■ ACTIVITY: All of the data must be printed exactly; please include every line.

• • • • •

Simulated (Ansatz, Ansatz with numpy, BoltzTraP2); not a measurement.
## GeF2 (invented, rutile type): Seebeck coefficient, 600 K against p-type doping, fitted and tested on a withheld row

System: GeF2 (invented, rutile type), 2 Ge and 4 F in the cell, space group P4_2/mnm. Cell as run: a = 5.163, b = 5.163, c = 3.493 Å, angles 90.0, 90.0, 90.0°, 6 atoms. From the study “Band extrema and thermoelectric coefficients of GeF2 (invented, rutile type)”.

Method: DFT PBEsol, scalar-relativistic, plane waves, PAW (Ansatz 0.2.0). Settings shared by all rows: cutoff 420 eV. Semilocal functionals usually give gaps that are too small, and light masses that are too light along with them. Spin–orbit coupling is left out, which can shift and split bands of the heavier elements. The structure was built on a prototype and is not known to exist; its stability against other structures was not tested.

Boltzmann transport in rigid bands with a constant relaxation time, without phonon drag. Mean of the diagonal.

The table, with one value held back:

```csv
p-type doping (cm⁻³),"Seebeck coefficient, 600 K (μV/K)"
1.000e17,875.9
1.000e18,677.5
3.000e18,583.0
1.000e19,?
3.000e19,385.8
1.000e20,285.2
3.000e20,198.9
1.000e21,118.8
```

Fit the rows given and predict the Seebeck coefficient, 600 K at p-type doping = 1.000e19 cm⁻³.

• • • • •

■ RESULT:
Simulated (Ansatz, Ansatz with numpy, BoltzTraP2); not a measurement.
## GeF2 (invented, rutile type): Seebeck coefficient, 600 K against p-type doping, fitted and tested on a withheld row

System: GeF2 (invented, rutile type), 2 Ge and 4 F in the cell, space group P4_2/mnm. Cell as run: a = 5.163, b = 5.163, c = 3.493 Å, angles 90.0, 90.0, 90.0°, 6 atoms. From the study “Band extrema and thermoelectric coefficients of GeF2 (invented, rutile type)”.

Method: DFT PBEsol, scalar-relativistic, plane waves, PAW (Ansatz 0.2.0). Settings shared by all rows: cutoff 420 eV. Semilocal functionals usually give gaps that are too small, and light masses that are too light along with them. Spin–orbit coupling is left out, which can shift and split bands of the heavier elements. The structure was built on a prototype and is not known to exist; its stability against other structures was not tested.

Boltzmann transport in rigid bands with a constant relaxation time, without phonon drag. Mean of the diagonal.

The table, with one value held back:

```csv
p-type doping (cm⁻³),"Seebeck coefficient, 600 K (μV/K)"
1.000e17,875.9
1.000e18,677.5
3.000e18,583.0
1.000e19,?
3.000e19,385.8
1.000e20,285.2
3.000e20,198.9
1.000e21,118.8
```

Fit the rows given and predict the Seebeck coefficient, 600 K at p-type doping = 1.000e19 cm⁻³.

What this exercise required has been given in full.